In the listing that follows, the range to quote begins at the line that has "The reference is" and ends after the line that has "Strains are applied"; quote it verbatim and add nothing.

***** RECORDS PROVIDED
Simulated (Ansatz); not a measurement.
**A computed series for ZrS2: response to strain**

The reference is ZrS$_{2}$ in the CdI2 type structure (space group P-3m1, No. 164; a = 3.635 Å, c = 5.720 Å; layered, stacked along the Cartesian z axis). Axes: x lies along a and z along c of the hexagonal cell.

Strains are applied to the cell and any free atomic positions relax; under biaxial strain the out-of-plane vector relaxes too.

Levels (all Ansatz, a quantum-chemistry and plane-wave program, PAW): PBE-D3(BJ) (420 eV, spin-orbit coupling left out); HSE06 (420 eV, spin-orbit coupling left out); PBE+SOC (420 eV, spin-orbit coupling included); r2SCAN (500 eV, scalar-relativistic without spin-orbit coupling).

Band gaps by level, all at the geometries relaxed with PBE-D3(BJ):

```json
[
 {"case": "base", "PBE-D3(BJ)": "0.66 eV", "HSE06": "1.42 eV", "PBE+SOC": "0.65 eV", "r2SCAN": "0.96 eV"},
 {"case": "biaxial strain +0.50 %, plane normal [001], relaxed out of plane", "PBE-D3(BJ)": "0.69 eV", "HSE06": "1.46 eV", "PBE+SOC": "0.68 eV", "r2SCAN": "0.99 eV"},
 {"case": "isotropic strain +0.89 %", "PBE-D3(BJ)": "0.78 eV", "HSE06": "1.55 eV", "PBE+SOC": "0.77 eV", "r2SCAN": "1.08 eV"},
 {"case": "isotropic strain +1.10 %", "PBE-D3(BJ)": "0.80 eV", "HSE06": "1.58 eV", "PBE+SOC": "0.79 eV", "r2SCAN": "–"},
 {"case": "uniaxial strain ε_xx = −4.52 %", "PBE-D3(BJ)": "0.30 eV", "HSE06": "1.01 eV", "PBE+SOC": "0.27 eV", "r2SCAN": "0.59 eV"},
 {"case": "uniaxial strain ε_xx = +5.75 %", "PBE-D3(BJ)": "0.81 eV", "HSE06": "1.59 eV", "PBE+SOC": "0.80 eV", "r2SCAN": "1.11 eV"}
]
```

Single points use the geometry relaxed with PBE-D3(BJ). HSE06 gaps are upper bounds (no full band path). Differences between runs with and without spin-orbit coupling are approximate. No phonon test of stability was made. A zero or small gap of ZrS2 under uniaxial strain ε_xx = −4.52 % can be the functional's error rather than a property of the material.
**********

◆ SOLUTION
The reference is ZrS$_{2}$ in the CdI2 type structure (space group P-3m1, No. 164; a = 3.635 Å, c = 5.720 Å; layered, stacked along the Cartesian z axis). Axes: x lies along a and z along c of the hexagonal cell.

Strains are applied to the cell and any free atomic positions relax; under biaxial strain the out-of-plane vector relaxes too.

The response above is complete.